_ _ _ _ _ _ _
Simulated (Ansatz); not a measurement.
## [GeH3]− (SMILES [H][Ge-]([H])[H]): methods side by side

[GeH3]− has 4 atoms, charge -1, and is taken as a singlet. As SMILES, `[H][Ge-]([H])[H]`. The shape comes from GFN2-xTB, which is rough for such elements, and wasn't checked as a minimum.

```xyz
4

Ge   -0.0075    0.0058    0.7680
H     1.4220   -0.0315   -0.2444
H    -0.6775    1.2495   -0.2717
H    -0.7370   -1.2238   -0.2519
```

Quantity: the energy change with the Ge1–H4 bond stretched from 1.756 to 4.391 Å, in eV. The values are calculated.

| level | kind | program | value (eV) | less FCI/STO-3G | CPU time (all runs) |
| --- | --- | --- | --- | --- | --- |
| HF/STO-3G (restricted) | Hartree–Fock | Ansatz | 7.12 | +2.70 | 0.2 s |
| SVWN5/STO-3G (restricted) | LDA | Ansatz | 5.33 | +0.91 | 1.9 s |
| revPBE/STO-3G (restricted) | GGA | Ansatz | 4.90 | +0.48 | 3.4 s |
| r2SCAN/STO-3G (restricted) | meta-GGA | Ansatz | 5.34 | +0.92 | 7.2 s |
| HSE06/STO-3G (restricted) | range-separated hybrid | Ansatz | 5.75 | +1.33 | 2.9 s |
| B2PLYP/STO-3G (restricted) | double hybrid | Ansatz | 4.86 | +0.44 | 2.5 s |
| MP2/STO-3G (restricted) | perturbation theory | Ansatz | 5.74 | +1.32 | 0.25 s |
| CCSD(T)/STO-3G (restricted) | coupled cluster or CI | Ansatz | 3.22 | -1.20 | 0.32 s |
_ _ _ _ _ _ _

[Action item]: Beginning with the line containing "5.33 | +0.91 | 1.9 s |" in the material above, copy every line exactly until you have copied the line containing "5.34 | +0.92 | 7.2 s |".

[Response]:
| SVWN5/STO-3G (restricted) | LDA | Ansatz | 5.33 | +0.91 | 1.9 s |
| revPBE/STO-3G (restricted) | GGA | Ansatz | 4.90 | +0.48 | 3.4 s |
| r2SCAN/STO-3G (restricted) | meta-GGA | Ansatz | 5.34 | +0.92 | 7.2 s |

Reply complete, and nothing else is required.